*Requirement*: When you reach the line containing "Result: Distances from" in the records below, start copying exactly, and stop once you have copied the line containing "Formation energy of".

*Provided information*:
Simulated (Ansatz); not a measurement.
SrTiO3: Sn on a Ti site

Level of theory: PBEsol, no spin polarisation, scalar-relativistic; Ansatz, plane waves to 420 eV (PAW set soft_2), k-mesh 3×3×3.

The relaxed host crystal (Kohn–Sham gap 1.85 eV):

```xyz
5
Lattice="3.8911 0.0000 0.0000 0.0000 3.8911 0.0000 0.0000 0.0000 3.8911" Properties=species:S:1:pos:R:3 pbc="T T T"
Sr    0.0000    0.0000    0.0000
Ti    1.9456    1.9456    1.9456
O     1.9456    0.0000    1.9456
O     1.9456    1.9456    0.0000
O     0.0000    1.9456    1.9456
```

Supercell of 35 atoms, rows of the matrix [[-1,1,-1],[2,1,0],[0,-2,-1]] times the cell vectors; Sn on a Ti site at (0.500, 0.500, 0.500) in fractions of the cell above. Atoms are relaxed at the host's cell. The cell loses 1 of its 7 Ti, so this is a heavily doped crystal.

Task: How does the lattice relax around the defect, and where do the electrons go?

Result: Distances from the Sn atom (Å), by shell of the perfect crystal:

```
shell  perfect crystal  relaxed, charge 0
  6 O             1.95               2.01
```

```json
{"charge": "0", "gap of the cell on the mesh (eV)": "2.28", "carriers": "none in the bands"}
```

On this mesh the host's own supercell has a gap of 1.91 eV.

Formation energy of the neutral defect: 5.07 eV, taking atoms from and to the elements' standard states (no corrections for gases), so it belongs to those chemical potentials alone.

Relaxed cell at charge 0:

*Answer section*:
Result: Distances from the Sn atom (Å), by shell of the perfect crystal:

```
shell  perfect crystal  relaxed, charge 0
  6 O             1.95               2.01
```

```json
{"charge": "0", "gap of the cell on the mesh (eV)": "2.28", "carriers": "none in the bands"}
```

On this mesh the host's own supercell has a gap of 1.91 eV.

Formation energy of the neutral defect: 5.07 eV, taking atoms from and to the elements' standard states (no corrections for gases), so it belongs to those chemical potentials alone.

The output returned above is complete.